### [ACTION ITEM]
Starting with the first line below, reproduce each line exactly until you have included the one bearing "# Infrared spectrum".

### [DATA SECTION]
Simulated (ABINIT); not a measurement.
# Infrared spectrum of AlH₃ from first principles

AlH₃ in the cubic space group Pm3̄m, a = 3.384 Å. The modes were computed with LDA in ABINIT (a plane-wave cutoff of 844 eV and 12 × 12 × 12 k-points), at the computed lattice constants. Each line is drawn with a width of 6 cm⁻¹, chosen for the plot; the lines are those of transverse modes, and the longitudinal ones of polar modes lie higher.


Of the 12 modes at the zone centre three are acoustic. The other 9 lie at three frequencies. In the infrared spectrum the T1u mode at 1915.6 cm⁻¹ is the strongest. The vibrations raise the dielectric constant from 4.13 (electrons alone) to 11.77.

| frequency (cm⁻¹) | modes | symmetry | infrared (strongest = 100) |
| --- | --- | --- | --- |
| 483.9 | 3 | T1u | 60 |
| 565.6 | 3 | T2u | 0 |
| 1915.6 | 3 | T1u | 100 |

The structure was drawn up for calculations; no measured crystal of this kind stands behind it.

### [WRITTEN RESPONSE]
Simulated (ABINIT); not a measurement.
# Infrared spectrum of AlH₃ from first principles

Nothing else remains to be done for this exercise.